WORK ITEM: Please print all of the records shown below, exactly as given.

DATA EXTRACT:
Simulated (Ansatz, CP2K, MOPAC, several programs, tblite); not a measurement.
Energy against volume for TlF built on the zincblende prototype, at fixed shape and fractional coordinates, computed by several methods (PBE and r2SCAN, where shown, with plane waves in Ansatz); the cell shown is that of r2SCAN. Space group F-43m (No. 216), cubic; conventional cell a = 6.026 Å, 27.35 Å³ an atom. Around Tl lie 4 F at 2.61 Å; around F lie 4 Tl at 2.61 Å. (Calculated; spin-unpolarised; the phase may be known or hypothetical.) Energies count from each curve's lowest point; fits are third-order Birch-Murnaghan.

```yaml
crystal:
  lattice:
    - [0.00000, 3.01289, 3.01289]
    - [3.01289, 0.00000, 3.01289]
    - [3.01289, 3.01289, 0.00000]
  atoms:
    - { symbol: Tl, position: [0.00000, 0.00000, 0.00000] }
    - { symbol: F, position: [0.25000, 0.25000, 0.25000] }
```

EXERCISE SOLUTION:
Simulated (Ansatz, CP2K, MOPAC, several programs, tblite); not a measurement.
Energy against volume for TlF built on the zincblende prototype, at fixed shape and fractional coordinates, computed by several methods (PBE and r2SCAN, where shown, with plane waves in Ansatz); the cell shown is that of r2SCAN. Space group F-43m (No. 216), cubic; conventional cell a = 6.026 Å, 27.35 Å³ an atom. Around Tl lie 4 F at 2.61 Å; around F lie 4 Tl at 2.61 Å. (Calculated; spin-unpolarised; the phase may be known or hypothetical.) Energies count from each curve's lowest point; fits are third-order Birch-Murnaghan.

```yaml
crystal:
  lattice:
    - [0.00000, 3.01289, 3.01289]
    - [3.01289, 0.00000, 3.01289]
    - [3.01289, 3.01289, 0.00000]
  atoms:
    - { symbol: Tl, position: [0.00000, 0.00000, 0.00000] }
    - { symbol: F, position: [0.25000, 0.25000, 0.25000] }
```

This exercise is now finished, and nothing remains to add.